Top of Data provided

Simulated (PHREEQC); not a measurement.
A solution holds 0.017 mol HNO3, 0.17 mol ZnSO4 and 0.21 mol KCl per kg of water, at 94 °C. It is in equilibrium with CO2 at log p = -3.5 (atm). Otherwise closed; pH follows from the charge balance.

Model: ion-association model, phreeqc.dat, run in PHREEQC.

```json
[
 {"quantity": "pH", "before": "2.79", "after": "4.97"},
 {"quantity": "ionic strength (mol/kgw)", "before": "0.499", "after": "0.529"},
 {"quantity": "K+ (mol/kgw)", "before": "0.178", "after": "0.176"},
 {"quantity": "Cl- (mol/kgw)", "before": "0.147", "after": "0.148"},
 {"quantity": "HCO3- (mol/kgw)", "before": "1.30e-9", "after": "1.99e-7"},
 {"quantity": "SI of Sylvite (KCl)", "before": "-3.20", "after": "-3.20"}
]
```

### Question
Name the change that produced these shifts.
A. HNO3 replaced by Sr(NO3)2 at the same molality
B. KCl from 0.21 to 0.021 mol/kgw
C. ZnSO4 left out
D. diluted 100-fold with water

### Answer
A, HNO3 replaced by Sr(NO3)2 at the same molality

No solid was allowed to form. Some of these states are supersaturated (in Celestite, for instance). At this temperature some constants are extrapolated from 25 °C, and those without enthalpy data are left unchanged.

Bottom of Data provided

| Brief |
Reproduce, line for line, the material, starting at its first line, and end once the line holding "A, HNO3 replaced" has been output.

| Task output |
Simulated (PHREEQC); not a measurement.
A solution holds 0.017 mol HNO3, 0.17 mol ZnSO4 and 0.21 mol KCl per kg of water, at 94 °C. It is in equilibrium with CO2 at log p = -3.5 (atm). Otherwise closed; pH follows from the charge balance.

Model: ion-association model, phreeqc.dat, run in PHREEQC.

```json
[
 {"quantity": "pH", "before": "2.79", "after": "4.97"},
 {"quantity": "ionic strength (mol/kgw)", "before": "0.499", "after": "0.529"},
 {"quantity": "K+ (mol/kgw)", "before": "0.178", "after": "0.176"},
 {"quantity": "Cl- (mol/kgw)", "before": "0.147", "after": "0.148"},
 {"quantity": "HCO3- (mol/kgw)", "before": "1.30e-9", "after": "1.99e-7"},
 {"quantity": "SI of Sylvite (KCl)", "before": "-3.20", "after": "-3.20"}
]
```

### Question
Name the change that produced these shifts.
A. HNO3 replaced by Sr(NO3)2 at the same molality
B. KCl from 0.21 to 0.021 mol/kgw
C. ZnSO4 left out
D. diluted 100-fold with water

### Answer
A, HNO3 replaced by Sr(NO3)2 at the same molality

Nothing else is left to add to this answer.